=== Assigned task ===
Every entry below needs to be repeated exactly as written.

--
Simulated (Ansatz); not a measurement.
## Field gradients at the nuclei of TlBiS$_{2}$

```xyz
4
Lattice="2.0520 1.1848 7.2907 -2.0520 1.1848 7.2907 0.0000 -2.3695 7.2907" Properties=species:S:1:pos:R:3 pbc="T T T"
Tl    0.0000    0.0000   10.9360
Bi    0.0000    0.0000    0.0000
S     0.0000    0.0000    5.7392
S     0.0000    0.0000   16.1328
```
--

=== Task solution ===
Simulated (Ansatz); not a measurement.
## Field gradients at the nuclei of TlBiS$_{2}$

```xyz
4
Lattice="2.0520 1.1848 7.2907 -2.0520 1.1848 7.2907 0.0000 -2.3695 7.2907" Properties=species:S:1:pos:R:3 pbc="T T T"
Tl    0.0000    0.0000   10.9360
Bi    0.0000    0.0000    0.0000
S     0.0000    0.0000    5.7392
S     0.0000    0.0000   16.1328
```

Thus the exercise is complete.